***** Given information
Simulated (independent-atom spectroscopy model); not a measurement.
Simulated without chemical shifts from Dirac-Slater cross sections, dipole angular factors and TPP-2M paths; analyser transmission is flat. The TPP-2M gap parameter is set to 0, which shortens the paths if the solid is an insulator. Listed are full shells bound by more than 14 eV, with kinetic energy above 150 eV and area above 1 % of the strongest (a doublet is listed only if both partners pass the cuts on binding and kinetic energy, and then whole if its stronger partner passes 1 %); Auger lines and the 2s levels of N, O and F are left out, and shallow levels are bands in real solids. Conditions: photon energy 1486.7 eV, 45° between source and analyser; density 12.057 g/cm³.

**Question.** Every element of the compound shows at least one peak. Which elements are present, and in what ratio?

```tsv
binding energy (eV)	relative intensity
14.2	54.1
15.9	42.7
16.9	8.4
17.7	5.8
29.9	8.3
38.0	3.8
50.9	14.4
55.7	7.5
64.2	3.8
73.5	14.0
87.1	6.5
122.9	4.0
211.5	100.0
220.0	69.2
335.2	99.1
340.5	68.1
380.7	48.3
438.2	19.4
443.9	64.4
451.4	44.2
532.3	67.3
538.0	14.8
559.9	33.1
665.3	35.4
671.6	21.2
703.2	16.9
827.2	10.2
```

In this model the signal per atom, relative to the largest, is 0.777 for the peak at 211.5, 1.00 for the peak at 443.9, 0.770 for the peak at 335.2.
**********

[Work request] Without changing anything, quote the lines from the top of the data to the line that contains "Simulated without chemical", including that line.

[Worked solution]
Simulated (independent-atom spectroscopy model); not a measurement.
Simulated without chemical shifts from Dirac-Slater cross sections, dipole angular factors and TPP-2M paths; analyser transmission is flat. The TPP-2M gap parameter is set to 0, which shortens the paths if the solid is an insulator. Listed are full shells bound by more than 14 eV, with kinetic energy above 150 eV and area above 1 % of the strongest (a doublet is listed only if both partners pass the cuts on binding and kinetic energy, and then whole if its stronger partner passes 1 %); Auger lines and the 2s levels of N, O and F are left out, and shallow levels are bands in real solids. Conditions: photon energy 1486.7 eV, 45° between source and analyser; density 12.057 g/cm³.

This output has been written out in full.